— EXTRACTED ENTRIES —
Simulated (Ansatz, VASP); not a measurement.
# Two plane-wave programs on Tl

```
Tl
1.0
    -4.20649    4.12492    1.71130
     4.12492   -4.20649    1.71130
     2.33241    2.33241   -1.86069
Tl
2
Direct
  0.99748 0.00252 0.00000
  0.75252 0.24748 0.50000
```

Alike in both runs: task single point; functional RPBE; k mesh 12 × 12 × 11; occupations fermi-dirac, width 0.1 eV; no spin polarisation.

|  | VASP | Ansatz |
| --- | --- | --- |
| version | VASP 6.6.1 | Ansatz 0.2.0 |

— TASK ITEM —
With every line intact, output the listing above exactly.

— WRITTEN REPLY —
Simulated (Ansatz, VASP); not a measurement.
# Two plane-wave programs on Tl

```
Tl
1.0
    -4.20649    4.12492    1.71130
     4.12492   -4.20649    1.71130
     2.33241    2.33241   -1.86069
Tl
2
Direct
  0.99748 0.00252 0.00000
  0.75252 0.24748 0.50000
```

Alike in both runs: task single point; functional RPBE; k mesh 12 × 12 × 11; occupations fermi-dirac, width 0.1 eV; no spin polarisation.

|  | VASP | Ansatz |
| --- | --- | --- |
| version | VASP 6.6.1 | Ansatz 0.2.0 |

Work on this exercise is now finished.